For each line in the data below, write an exact copy.

......

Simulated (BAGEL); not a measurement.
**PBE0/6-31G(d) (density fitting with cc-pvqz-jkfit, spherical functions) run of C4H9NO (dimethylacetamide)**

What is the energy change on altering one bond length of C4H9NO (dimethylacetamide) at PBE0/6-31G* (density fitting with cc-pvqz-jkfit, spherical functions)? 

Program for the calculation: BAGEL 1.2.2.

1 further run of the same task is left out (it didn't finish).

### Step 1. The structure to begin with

......

Expected answer:
Simulated (BAGEL); not a measurement.
**PBE0/6-31G(d) (density fitting with cc-pvqz-jkfit, spherical functions) run of C4H9NO (dimethylacetamide)**

What is the energy change on altering one bond length of C4H9NO (dimethylacetamide) at PBE0/6-31G* (density fitting with cc-pvqz-jkfit, spherical functions)? 

Program for the calculation: BAGEL 1.2.2.

1 further run of the same task is left out (it didn't finish).

### Step 1. The structure to begin with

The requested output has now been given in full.